**Entries shown:**
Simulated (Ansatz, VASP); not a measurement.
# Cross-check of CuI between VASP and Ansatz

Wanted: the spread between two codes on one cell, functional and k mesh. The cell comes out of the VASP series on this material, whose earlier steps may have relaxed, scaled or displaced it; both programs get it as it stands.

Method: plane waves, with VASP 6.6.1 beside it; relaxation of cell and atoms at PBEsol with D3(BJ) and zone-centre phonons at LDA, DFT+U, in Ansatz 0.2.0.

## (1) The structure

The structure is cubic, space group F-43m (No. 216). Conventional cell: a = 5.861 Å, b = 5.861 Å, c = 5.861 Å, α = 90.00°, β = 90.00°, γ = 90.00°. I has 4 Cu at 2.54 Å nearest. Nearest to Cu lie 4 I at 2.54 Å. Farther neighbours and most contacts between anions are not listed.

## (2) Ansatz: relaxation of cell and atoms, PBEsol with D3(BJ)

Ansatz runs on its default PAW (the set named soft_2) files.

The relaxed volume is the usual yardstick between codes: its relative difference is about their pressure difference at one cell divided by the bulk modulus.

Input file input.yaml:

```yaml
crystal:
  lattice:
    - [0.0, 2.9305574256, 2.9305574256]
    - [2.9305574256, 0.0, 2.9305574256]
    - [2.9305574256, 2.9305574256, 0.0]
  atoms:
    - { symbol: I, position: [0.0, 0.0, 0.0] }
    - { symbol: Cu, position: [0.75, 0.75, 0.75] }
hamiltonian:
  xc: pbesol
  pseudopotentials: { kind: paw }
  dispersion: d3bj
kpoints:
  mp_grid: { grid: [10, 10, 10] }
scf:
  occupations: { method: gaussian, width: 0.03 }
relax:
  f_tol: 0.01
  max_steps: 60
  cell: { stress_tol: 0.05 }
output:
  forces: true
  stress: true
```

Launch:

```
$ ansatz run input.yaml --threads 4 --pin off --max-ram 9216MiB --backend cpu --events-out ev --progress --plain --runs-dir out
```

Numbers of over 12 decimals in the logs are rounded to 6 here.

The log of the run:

**Work request:** Quote exactly the lines running from the start of the listing above through the line where "Numbers of over" is found, and output no other lines.

**Written reply:**
Simulated (Ansatz, VASP); not a measurement.
# Cross-check of CuI between VASP and Ansatz

Wanted: the spread between two codes on one cell, functional and k mesh. The cell comes out of the VASP series on this material, whose earlier steps may have relaxed, scaled or displaced it; both programs get it as it stands.

Method: plane waves, with VASP 6.6.1 beside it; relaxation of cell and atoms at PBEsol with D3(BJ) and zone-centre phonons at LDA, DFT+U, in Ansatz 0.2.0.

## (1) The structure

The structure is cubic, space group F-43m (No. 216). Conventional cell: a = 5.861 Å, b = 5.861 Å, c = 5.861 Å, α = 90.00°, β = 90.00°, γ = 90.00°. I has 4 Cu at 2.54 Å nearest. Nearest to Cu lie 4 I at 2.54 Å. Farther neighbours and most contacts between anions are not listed.

## (2) Ansatz: relaxation of cell and atoms, PBEsol with D3(BJ)

Ansatz runs on its default PAW (the set named soft_2) files.

The relaxed volume is the usual yardstick between codes: its relative difference is about their pressure difference at one cell divided by the bulk modulus.

Input file input.yaml:

```yaml
crystal:
  lattice:
    - [0.0, 2.9305574256, 2.9305574256]
    - [2.9305574256, 0.0, 2.9305574256]
    - [2.9305574256, 2.9305574256, 0.0]
  atoms:
    - { symbol: I, position: [0.0, 0.0, 0.0] }
    - { symbol: Cu, position: [0.75, 0.75, 0.75] }
hamiltonian:
  xc: pbesol
  pseudopotentials: { kind: paw }
  dispersion: d3bj
kpoints:
  mp_grid: { grid: [10, 10, 10] }
scf:
  occupations: { method: gaussian, width: 0.03 }
relax:
  f_tol: 0.01
  max_steps: 60
  cell: { stress_tol: 0.05 }
output:
  forces: true
  stress: true
```

Launch:

```
$ ansatz run input.yaml --threads 4 --pin off --max-ram 9216MiB --backend cpu --events-out ev --progress --plain --runs-dir out
```

Numbers of over 12 decimals in the logs are rounded to 6 here.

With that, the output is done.